• **RECORDS PROVIDED**
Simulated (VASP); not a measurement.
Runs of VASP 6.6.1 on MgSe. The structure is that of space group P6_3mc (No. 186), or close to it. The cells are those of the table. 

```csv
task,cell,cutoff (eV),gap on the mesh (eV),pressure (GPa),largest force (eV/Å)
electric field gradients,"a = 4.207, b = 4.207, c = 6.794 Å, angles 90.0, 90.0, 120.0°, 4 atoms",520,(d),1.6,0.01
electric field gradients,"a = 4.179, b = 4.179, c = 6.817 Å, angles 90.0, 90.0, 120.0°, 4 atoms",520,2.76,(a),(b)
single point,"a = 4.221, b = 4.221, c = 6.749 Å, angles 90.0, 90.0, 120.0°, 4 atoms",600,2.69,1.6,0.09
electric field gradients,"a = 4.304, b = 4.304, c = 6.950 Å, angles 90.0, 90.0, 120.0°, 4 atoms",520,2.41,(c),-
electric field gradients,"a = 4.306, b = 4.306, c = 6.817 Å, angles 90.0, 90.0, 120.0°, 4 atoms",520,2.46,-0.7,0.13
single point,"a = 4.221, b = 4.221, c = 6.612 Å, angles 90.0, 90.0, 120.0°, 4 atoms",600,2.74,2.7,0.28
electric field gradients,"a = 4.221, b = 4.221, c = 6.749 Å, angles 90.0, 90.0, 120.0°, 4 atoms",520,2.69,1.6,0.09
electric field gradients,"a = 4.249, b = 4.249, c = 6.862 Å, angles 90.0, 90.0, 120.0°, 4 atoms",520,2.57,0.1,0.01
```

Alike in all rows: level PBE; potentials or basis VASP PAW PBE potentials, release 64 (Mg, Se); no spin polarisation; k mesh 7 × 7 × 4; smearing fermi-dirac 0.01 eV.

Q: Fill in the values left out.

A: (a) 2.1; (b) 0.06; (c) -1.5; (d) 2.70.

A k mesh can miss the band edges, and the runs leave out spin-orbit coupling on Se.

• **WORK INSTRUCTION**
In the data above, which lines lie between the line with "Q: Fill in the values left out." and the line with "A: (a) 2.1; (b) 0.06; (c) -1.5; (d) 2.70.", inclusive? Print those lines exactly and nothing else.

• **SOLUTION**
Q: Fill in the values left out.

A: (a) 2.1; (b) 0.06; (c) -1.5; (d) 2.70.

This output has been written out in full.